Work instruction » Before doing anything else, copy the entries below exactly.

┄┄┄┄┄┄

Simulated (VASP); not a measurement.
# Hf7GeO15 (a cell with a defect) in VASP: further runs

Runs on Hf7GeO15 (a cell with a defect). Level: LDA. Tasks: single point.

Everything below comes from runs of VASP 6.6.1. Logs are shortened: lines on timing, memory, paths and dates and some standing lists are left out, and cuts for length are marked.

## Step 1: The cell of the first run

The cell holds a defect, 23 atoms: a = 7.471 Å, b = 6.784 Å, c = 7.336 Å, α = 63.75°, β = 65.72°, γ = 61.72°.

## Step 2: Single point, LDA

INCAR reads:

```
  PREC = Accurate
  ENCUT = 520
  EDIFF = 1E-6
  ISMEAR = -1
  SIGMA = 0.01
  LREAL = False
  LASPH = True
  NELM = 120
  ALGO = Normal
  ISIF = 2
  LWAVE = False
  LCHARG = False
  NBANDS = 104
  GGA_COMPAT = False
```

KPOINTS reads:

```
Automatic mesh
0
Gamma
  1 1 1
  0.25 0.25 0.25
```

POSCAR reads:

┄┄┄┄┄┄

Your response »
Simulated (VASP); not a measurement.
# Hf7GeO15 (a cell with a defect) in VASP: further runs

Runs on Hf7GeO15 (a cell with a defect). Level: LDA. Tasks: single point.

Everything below comes from runs of VASP 6.6.1. Logs are shortened: lines on timing, memory, paths and dates and some standing lists are left out, and cuts for length are marked.

## Step 1: The cell of the first run

The cell holds a defect, 23 atoms: a = 7.471 Å, b = 6.784 Å, c = 7.336 Å, α = 63.75°, β = 65.72°, γ = 61.72°.

## Step 2: Single point, LDA

INCAR reads:

```
  PREC = Accurate
  ENCUT = 520
  EDIFF = 1E-6
  ISMEAR = -1
  SIGMA = 0.01
  LREAL = False
  LASPH = True
  NELM = 120
  ALGO = Normal
  ISIF = 2
  LWAVE = False
  LCHARG = False
  NBANDS = 104
  GGA_COMPAT = False
```

KPOINTS reads:

```
Automatic mesh
0
Gamma
  1 1 1
  0.25 0.25 0.25
```

POSCAR reads:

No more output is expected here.